▶ Provided records
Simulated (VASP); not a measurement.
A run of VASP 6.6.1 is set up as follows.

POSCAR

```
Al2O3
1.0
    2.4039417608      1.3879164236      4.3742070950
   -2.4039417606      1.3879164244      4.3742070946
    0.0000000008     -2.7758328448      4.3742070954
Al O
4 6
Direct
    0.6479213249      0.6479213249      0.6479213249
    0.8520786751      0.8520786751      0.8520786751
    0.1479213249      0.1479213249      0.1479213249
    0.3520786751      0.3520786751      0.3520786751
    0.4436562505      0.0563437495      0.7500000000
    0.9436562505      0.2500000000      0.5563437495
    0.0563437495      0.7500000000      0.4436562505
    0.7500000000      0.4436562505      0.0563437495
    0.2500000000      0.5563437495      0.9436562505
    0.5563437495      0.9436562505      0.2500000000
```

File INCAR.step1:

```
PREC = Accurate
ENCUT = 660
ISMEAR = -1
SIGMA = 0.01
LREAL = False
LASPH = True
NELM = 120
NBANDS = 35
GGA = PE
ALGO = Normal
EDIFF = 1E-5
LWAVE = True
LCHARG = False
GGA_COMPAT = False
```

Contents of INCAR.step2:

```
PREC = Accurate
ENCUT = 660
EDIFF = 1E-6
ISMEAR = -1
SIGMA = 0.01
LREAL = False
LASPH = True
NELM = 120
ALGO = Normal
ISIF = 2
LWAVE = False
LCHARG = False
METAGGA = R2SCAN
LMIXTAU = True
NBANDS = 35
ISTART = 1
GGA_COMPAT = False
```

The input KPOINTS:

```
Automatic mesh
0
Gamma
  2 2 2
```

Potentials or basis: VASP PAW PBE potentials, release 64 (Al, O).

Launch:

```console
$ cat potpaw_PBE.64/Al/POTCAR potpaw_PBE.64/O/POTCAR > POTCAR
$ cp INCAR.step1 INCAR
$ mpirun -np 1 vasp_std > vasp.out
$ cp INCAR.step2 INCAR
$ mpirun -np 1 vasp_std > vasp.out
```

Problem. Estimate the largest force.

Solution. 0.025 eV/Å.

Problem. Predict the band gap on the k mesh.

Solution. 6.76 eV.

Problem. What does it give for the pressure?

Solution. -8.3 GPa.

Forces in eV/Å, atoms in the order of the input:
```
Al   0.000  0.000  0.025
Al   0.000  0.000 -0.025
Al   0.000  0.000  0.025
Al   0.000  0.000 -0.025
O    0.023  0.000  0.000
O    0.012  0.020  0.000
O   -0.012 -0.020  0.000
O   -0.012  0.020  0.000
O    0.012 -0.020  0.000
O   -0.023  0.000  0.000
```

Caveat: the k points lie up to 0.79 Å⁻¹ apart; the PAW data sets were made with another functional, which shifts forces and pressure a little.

▶ Work request
Everything from the first line of the entries above through the line with "Solution. 0.025 eV/Å." is to be reproduced exactly, and nothing else.

▶ Answer box
Simulated (VASP); not a measurement.
A run of VASP 6.6.1 is set up as follows.

POSCAR

```
Al2O3
1.0
    2.4039417608      1.3879164236      4.3742070950
   -2.4039417606      1.3879164244      4.3742070946
    0.0000000008     -2.7758328448      4.3742070954
Al O
4 6
Direct
    0.6479213249      0.6479213249      0.6479213249
    0.8520786751      0.8520786751      0.8520786751
    0.1479213249      0.1479213249      0.1479213249
    0.3520786751      0.3520786751      0.3520786751
    0.4436562505      0.0563437495      0.7500000000
    0.9436562505      0.2500000000      0.5563437495
    0.0563437495      0.7500000000      0.4436562505
    0.7500000000      0.4436562505      0.0563437495
    0.2500000000      0.5563437495      0.9436562505
    0.5563437495      0.9436562505      0.2500000000
```

File INCAR.step1:

```
PREC = Accurate
ENCUT = 660
ISMEAR = -1
SIGMA = 0.01
LREAL = False
LASPH = True
NELM = 120
NBANDS = 35
GGA = PE
ALGO = Normal
EDIFF = 1E-5
LWAVE = True
LCHARG = False
GGA_COMPAT = False
```

Contents of INCAR.step2:

```
PREC = Accurate
ENCUT = 660
EDIFF = 1E-6
ISMEAR = -1
SIGMA = 0.01
LREAL = False
LASPH = True
NELM = 120
ALGO = Normal
ISIF = 2
LWAVE = False
LCHARG = False
METAGGA = R2SCAN
LMIXTAU = True
NBANDS = 35
ISTART = 1
GGA_COMPAT = False
```

The input KPOINTS:

```
Automatic mesh
0
Gamma
  2 2 2
```

Potentials or basis: VASP PAW PBE potentials, release 64 (Al, O).

Launch:

```console
$ cat potpaw_PBE.64/Al/POTCAR potpaw_PBE.64/O/POTCAR > POTCAR
$ cp INCAR.step1 INCAR
$ mpirun -np 1 vasp_std > vasp.out
$ cp INCAR.step2 INCAR
$ mpirun -np 1 vasp_std > vasp.out
```

Problem. Estimate the largest force.

Solution. 0.025 eV/Å.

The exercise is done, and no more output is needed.